(ACTION ITEM): Start the output with the opening line of the listing below and continue, reproducing each line exactly, up to and including the line that contains "Ansatz 0.2.0 |".

(LISTED ENTRIES):
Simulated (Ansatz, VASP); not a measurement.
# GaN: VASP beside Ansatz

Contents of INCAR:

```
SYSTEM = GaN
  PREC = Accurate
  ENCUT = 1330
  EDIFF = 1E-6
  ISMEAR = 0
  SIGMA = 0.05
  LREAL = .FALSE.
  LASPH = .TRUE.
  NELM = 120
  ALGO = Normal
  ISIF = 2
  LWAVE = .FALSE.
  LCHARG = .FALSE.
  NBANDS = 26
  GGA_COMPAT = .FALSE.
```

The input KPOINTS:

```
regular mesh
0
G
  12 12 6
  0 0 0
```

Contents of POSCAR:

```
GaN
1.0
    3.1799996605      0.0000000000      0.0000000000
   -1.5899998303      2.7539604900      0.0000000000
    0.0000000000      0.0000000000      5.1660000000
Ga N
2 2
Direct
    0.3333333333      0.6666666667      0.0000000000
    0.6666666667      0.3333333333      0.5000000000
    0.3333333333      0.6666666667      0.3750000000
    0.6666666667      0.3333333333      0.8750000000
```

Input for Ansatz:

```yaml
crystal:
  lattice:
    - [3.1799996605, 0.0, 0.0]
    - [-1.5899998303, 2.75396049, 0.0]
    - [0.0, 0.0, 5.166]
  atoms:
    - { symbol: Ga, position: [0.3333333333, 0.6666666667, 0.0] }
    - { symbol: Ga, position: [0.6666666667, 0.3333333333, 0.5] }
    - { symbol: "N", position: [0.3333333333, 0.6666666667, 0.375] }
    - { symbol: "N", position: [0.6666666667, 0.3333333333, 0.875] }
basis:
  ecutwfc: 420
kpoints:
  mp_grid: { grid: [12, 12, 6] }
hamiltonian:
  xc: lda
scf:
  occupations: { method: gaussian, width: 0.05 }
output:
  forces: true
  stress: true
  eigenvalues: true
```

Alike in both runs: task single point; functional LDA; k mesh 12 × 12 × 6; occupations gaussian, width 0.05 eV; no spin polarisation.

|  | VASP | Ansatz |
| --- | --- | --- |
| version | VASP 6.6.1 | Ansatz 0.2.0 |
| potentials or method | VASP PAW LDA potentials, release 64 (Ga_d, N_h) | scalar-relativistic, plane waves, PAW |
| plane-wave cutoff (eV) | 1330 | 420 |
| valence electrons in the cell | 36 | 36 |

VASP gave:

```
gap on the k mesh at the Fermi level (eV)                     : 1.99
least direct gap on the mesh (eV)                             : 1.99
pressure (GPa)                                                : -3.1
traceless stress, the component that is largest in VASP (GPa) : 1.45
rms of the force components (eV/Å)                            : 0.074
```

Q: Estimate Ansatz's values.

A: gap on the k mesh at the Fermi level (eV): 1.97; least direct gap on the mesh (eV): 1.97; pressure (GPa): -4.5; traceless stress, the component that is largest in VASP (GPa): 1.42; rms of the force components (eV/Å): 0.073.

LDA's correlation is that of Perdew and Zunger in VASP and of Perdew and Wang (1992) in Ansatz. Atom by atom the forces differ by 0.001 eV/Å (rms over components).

(EXERCISE RESPONSE):
Simulated (Ansatz, VASP); not a measurement.
# GaN: VASP beside Ansatz

Contents of INCAR:

```
SYSTEM = GaN
  PREC = Accurate
  ENCUT = 1330
  EDIFF = 1E-6
  ISMEAR = 0
  SIGMA = 0.05
  LREAL = .FALSE.
  LASPH = .TRUE.
  NELM = 120
  ALGO = Normal
  ISIF = 2
  LWAVE = .FALSE.
  LCHARG = .FALSE.
  NBANDS = 26
  GGA_COMPAT = .FALSE.
```

The input KPOINTS:

```
regular mesh
0
G
  12 12 6
  0 0 0
```

Contents of POSCAR:

```
GaN
1.0
    3.1799996605      0.0000000000      0.0000000000
   -1.5899998303      2.7539604900      0.0000000000
    0.0000000000      0.0000000000      5.1660000000
Ga N
2 2
Direct
    0.3333333333      0.6666666667      0.0000000000
    0.6666666667      0.3333333333      0.5000000000
    0.3333333333      0.6666666667      0.3750000000
    0.6666666667      0.3333333333      0.8750000000
```

Input for Ansatz:

```yaml
crystal:
  lattice:
    - [3.1799996605, 0.0, 0.0]
    - [-1.5899998303, 2.75396049, 0.0]
    - [0.0, 0.0, 5.166]
  atoms:
    - { symbol: Ga, position: [0.3333333333, 0.6666666667, 0.0] }
    - { symbol: Ga, position: [0.6666666667, 0.3333333333, 0.5] }
    - { symbol: "N", position: [0.3333333333, 0.6666666667, 0.375] }
    - { symbol: "N", position: [0.6666666667, 0.3333333333, 0.875] }
basis:
  ecutwfc: 420
kpoints:
  mp_grid: { grid: [12, 12, 6] }
hamiltonian:
  xc: lda
scf:
  occupations: { method: gaussian, width: 0.05 }
output:
  forces: true
  stress: true
  eigenvalues: true
```

Alike in both runs: task single point; functional LDA; k mesh 12 × 12 × 6; occupations gaussian, width 0.05 eV; no spin polarisation.

|  | VASP | Ansatz |
| --- | --- | --- |
| version | VASP 6.6.1 | Ansatz 0.2.0 |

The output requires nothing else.